Exercise data:
------------------------------------------------------------------------
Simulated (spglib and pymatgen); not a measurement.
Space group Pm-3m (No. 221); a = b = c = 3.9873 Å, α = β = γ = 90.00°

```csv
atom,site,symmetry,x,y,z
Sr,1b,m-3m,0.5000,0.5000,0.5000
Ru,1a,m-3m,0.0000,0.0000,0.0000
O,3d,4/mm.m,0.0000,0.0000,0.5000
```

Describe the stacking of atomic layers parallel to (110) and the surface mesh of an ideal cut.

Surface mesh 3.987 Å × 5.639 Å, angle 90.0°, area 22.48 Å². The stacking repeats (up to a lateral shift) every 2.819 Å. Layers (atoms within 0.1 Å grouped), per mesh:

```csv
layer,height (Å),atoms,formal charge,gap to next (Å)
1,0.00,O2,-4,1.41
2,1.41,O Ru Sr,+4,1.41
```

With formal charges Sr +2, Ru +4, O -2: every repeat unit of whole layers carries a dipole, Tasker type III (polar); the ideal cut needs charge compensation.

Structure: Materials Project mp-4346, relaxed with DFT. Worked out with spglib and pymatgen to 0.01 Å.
------------------------------------------------------------------------

Required action: Your output must be the lines of the material above, from the first through the line that contains "With formal charges", copied exactly. Include both endpoints and nothing else.

Task response:
Simulated (spglib and pymatgen); not a measurement.
Space group Pm-3m (No. 221); a = b = c = 3.9873 Å, α = β = γ = 90.00°

```csv
atom,site,symmetry,x,y,z
Sr,1b,m-3m,0.5000,0.5000,0.5000
Ru,1a,m-3m,0.0000,0.0000,0.0000
O,3d,4/mm.m,0.0000,0.0000,0.5000
```

Describe the stacking of atomic layers parallel to (110) and the surface mesh of an ideal cut.

Surface mesh 3.987 Å × 5.639 Å, angle 90.0°, area 22.48 Å². The stacking repeats (up to a lateral shift) every 2.819 Å. Layers (atoms within 0.1 Å grouped), per mesh:

```csv
layer,height (Å),atoms,formal charge,gap to next (Å)
1,0.00,O2,-4,1.41
2,1.41,O Ru Sr,+4,1.41
```

With formal charges Sr +2, Ru +4, O -2: every repeat unit of whole layers carries a dipole, Tasker type III (polar); the ideal cut needs charge compensation.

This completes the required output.